○ ○ ○ ○ ○ ○ ○

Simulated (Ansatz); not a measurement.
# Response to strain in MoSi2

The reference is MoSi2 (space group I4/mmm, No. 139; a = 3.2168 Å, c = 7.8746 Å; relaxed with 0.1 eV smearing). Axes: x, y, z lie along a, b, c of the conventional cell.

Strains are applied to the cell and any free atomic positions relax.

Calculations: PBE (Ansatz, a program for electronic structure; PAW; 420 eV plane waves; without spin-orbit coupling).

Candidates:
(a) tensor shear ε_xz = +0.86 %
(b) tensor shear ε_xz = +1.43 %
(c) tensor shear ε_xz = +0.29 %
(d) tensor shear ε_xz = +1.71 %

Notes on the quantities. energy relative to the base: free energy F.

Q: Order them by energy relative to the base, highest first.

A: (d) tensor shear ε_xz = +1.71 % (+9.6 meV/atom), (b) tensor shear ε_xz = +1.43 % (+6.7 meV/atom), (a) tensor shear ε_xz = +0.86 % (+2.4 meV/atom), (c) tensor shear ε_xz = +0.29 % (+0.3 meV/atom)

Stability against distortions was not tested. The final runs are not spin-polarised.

○ ○ ○ ○ ○ ○ ○

# REQUIRED ACTION
There is a line with "Strains are applied" and a line with "A: (d) tensor" above. Copy exactly those two lines and all lines between them, with nothing else.

# RESPONSE
Strains are applied to the cell and any free atomic positions relax.

Calculations: PBE (Ansatz, a program for electronic structure; PAW; 420 eV plane waves; without spin-orbit coupling).

Candidates:
(a) tensor shear ε_xz = +0.86 %
(b) tensor shear ε_xz = +1.43 %
(c) tensor shear ε_xz = +0.29 %
(d) tensor shear ε_xz = +1.71 %

Notes on the quantities. energy relative to the base: free energy F.

Q: Order them by energy relative to the base, highest first.

A: (d) tensor shear ε_xz = +1.71 % (+9.6 meV/atom), (b) tensor shear ε_xz = +1.43 % (+6.7 meV/atom), (a) tensor shear ε_xz = +0.86 % (+2.4 meV/atom), (c) tensor shear ε_xz = +0.29 % (+0.3 meV/atom)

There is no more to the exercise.